§ RECORDED DATA:
.....

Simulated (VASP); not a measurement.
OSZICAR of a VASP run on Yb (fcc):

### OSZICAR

.....

§ WORK INSTRUCTION: Copy, please, exactly the lines that start at the first line of the data and end at the line containing "OSZICAR of a", both kept and no others.

§ ANSWER AREA:
Simulated (VASP); not a measurement.
OSZICAR of a VASP run on Yb (fcc):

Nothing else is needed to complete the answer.